STORED DATA section start

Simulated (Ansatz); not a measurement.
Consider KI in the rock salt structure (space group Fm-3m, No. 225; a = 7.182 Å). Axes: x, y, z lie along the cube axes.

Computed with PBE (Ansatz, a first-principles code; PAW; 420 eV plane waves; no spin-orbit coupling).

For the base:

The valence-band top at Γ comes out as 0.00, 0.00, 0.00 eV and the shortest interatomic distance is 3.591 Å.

STORED DATA section end

### WORK ITEM
Write all the entries out again exactly as they are.

### TASK OUTPUT
Simulated (Ansatz); not a measurement.
Consider KI in the rock salt structure (space group Fm-3m, No. 225; a = 7.182 Å). Axes: x, y, z lie along the cube axes.

Computed with PBE (Ansatz, a first-principles code; PAW; 420 eV plane waves; no spin-orbit coupling).

For the base:

The valence-band top at Γ comes out as 0.00, 0.00, 0.00 eV and the shortest interatomic distance is 3.591 Å.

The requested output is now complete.